**Assignment**. Print the lines of the data, starting with the first, up to and including the line where "Each row replaces" appears.

+++
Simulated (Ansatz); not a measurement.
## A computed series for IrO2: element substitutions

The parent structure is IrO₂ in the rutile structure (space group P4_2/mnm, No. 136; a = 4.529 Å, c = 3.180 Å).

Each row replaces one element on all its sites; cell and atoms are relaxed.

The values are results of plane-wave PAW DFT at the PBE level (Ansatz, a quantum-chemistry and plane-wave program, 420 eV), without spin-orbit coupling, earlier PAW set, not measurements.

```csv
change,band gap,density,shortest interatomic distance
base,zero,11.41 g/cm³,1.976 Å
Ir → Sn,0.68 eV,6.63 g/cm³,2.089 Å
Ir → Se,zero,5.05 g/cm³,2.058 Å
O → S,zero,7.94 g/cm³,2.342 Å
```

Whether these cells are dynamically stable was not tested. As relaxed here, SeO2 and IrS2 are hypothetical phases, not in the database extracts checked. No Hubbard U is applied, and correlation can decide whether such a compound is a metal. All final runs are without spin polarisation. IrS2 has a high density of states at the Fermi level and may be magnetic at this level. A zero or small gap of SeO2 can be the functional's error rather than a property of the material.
+++

**Task response**.
Simulated (Ansatz); not a measurement.
## A computed series for IrO2: element substitutions

The parent structure is IrO₂ in the rutile structure (space group P4_2/mnm, No. 136; a = 4.529 Å, c = 3.180 Å).

Each row replaces one element on all its sites; cell and atoms are relaxed.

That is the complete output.